* Material supplied *
•••••

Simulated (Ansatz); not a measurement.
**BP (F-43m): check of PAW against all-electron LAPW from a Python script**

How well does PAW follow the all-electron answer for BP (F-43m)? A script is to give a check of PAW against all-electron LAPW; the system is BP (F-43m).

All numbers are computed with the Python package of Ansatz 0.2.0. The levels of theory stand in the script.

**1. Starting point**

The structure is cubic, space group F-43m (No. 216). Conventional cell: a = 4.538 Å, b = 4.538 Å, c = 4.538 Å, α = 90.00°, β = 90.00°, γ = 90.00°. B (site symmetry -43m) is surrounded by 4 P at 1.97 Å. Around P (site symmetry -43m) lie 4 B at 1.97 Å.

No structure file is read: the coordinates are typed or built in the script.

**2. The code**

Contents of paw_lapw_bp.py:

•••••

* Requirement *
The lines needed are the ones from the first line of the entries through the line that contains "How well does", given again without any change.

* Response box *
Simulated (Ansatz); not a measurement.
**BP (F-43m): check of PAW against all-electron LAPW from a Python script**

How well does PAW follow the all-electron answer for BP (F-43m)? A script is to give a check of PAW against all-electron LAPW; the system is BP (F-43m).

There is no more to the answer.